> [Action item] Starting at the first line of the records below, transcribe each line exactly, ending with the line that contains "### Step 1. The host crystal".

== Recorded information
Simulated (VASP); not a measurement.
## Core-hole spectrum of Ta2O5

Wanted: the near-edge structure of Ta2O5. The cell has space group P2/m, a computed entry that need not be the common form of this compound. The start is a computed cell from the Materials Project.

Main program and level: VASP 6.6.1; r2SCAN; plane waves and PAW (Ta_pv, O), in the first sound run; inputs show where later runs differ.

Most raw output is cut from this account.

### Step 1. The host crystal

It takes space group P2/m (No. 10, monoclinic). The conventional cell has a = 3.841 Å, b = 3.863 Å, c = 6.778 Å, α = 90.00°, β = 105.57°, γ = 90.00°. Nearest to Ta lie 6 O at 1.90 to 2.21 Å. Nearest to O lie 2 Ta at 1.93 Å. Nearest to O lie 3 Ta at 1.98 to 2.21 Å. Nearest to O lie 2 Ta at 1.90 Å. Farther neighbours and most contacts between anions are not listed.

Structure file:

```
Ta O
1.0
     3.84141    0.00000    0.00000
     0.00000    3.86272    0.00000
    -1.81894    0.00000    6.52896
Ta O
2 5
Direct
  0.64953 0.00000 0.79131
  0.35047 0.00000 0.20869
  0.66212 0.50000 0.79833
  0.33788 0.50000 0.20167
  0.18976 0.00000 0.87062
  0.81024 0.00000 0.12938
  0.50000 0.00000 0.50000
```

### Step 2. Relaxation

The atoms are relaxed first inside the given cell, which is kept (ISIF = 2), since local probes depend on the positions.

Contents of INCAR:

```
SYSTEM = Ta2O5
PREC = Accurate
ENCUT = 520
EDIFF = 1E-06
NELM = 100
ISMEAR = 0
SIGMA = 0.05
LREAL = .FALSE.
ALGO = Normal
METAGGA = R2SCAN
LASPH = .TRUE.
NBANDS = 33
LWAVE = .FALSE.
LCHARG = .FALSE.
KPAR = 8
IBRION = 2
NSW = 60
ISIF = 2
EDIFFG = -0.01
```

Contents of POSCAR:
====

> [Answer box]
Simulated (VASP); not a measurement.
## Core-hole spectrum of Ta2O5

Wanted: the near-edge structure of Ta2O5. The cell has space group P2/m, a computed entry that need not be the common form of this compound. The start is a computed cell from the Materials Project.

Main program and level: VASP 6.6.1; r2SCAN; plane waves and PAW (Ta_pv, O), in the first sound run; inputs show where later runs differ.

Most raw output is cut from this account.

### Step 1. The host crystal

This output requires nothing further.